◆ RECORDED DATA
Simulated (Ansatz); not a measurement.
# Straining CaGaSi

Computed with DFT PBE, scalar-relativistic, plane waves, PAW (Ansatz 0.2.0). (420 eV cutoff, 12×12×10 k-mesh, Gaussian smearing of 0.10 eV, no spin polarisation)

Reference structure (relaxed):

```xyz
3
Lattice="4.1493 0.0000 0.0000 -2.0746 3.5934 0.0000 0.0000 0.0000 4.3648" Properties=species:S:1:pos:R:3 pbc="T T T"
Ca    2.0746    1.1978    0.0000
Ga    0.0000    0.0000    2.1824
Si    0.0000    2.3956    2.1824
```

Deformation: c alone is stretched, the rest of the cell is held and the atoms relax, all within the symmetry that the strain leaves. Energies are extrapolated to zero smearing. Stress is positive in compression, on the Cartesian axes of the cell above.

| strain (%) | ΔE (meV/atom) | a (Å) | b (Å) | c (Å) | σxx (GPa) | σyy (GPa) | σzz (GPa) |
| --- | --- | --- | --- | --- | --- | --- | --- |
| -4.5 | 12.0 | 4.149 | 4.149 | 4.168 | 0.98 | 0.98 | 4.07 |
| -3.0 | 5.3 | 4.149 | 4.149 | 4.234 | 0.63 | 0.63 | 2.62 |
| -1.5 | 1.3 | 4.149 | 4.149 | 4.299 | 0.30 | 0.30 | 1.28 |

◆ ASSIGNMENT
The entries must all be transcribed exactly.

◆ RESPONSE BOX
Simulated (Ansatz); not a measurement.
# Straining CaGaSi

Computed with DFT PBE, scalar-relativistic, plane waves, PAW (Ansatz 0.2.0). (420 eV cutoff, 12×12×10 k-mesh, Gaussian smearing of 0.10 eV, no spin polarisation)

Reference structure (relaxed):

```xyz
3
Lattice="4.1493 0.0000 0.0000 -2.0746 3.5934 0.0000 0.0000 0.0000 4.3648" Properties=species:S:1:pos:R:3 pbc="T T T"
Ca    2.0746    1.1978    0.0000
Ga    0.0000    0.0000    2.1824
Si    0.0000    2.3956    2.1824
```

Deformation: c alone is stretched, the rest of the cell is held and the atoms relax, all within the symmetry that the strain leaves. Energies are extrapolated to zero smearing. Stress is positive in compression, on the Cartesian axes of the cell above.

| strain (%) | ΔE (meV/atom) | a (Å) | b (Å) | c (Å) | σxx (GPa) | σyy (GPa) | σzz (GPa) |
| --- | --- | --- | --- | --- | --- | --- | --- |
| -4.5 | 12.0 | 4.149 | 4.149 | 4.168 | 0.98 | 0.98 | 4.07 |
| -3.0 | 5.3 | 4.149 | 4.149 | 4.234 | 0.63 | 0.63 | 2.62 |
| -1.5 | 1.3 | 4.149 | 4.149 | 4.299 | 0.30 | 0.30 | 1.28 |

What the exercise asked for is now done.